Work order ▸
Nothing but the lines from the start of the records through the line that contains "### Question" is to be copied, and each is to be copied exactly.

++++ Information supplied ++++

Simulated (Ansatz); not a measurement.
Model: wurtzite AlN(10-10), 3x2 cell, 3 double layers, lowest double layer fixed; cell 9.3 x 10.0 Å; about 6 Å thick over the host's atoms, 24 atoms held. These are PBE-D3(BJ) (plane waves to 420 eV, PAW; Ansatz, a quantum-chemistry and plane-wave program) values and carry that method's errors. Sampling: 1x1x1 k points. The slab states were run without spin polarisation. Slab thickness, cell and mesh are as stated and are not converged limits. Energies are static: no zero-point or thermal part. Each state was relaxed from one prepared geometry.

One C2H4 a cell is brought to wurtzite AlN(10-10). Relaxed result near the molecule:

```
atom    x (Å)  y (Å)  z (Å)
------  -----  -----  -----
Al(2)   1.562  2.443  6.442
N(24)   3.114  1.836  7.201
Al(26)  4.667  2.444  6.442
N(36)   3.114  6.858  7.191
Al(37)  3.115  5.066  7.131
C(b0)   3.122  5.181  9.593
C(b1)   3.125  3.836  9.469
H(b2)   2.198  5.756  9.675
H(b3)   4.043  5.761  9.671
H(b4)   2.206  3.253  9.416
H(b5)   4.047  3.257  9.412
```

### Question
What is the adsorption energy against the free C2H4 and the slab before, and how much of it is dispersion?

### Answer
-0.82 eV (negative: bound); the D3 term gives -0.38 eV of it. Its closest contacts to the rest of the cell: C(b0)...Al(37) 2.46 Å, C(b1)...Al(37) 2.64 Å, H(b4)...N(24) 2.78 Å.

++++

Written response ▸
Simulated (Ansatz); not a measurement.
Model: wurtzite AlN(10-10), 3x2 cell, 3 double layers, lowest double layer fixed; cell 9.3 x 10.0 Å; about 6 Å thick over the host's atoms, 24 atoms held. These are PBE-D3(BJ) (plane waves to 420 eV, PAW; Ansatz, a quantum-chemistry and plane-wave program) values and carry that method's errors. Sampling: 1x1x1 k points. The slab states were run without spin polarisation. Slab thickness, cell and mesh are as stated and are not converged limits. Energies are static: no zero-point or thermal part. Each state was relaxed from one prepared geometry.

One C2H4 a cell is brought to wurtzite AlN(10-10). Relaxed result near the molecule:

```
atom    x (Å)  y (Å)  z (Å)
------  -----  -----  -----
Al(2)   1.562  2.443  6.442
N(24)   3.114  1.836  7.201
Al(26)  4.667  2.444  6.442
N(36)   3.114  6.858  7.191
Al(37)  3.115  5.066  7.131
C(b0)   3.122  5.181  9.593
C(b1)   3.125  3.836  9.469
H(b2)   2.198  5.756  9.675
H(b3)   4.043  5.761  9.671
H(b4)   2.206  3.253  9.416
H(b5)   4.047  3.257  9.412
```

### Question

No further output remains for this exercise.